**Provided records:**
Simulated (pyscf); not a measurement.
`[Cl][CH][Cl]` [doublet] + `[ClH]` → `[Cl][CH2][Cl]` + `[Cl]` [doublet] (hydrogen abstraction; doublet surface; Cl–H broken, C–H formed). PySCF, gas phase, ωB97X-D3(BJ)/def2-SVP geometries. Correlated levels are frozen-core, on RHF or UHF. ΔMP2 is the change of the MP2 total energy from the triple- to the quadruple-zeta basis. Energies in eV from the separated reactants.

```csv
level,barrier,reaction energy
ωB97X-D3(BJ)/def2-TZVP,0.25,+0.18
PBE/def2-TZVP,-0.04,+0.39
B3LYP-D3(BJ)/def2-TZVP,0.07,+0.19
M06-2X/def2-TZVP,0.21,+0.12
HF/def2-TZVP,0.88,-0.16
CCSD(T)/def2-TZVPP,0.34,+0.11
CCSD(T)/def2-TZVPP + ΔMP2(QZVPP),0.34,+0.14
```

**Required action:** Reproduce each record exactly as written above.

**Written solution:**
Simulated (pyscf); not a measurement.
`[Cl][CH][Cl]` [doublet] + `[ClH]` → `[Cl][CH2][Cl]` + `[Cl]` [doublet] (hydrogen abstraction; doublet surface; Cl–H broken, C–H formed). PySCF, gas phase, ωB97X-D3(BJ)/def2-SVP geometries. Correlated levels are frozen-core, on RHF or UHF. ΔMP2 is the change of the MP2 total energy from the triple- to the quadruple-zeta basis. Energies in eV from the separated reactants.

```csv
level,barrier,reaction energy
ωB97X-D3(BJ)/def2-TZVP,0.25,+0.18
PBE/def2-TZVP,-0.04,+0.39
B3LYP-D3(BJ)/def2-TZVP,0.07,+0.19
M06-2X/def2-TZVP,0.21,+0.12
HF/def2-TZVP,0.88,-0.16
CCSD(T)/def2-TZVPP,0.34,+0.11
CCSD(T)/def2-TZVPP + ΔMP2(QZVPP),0.34,+0.14
```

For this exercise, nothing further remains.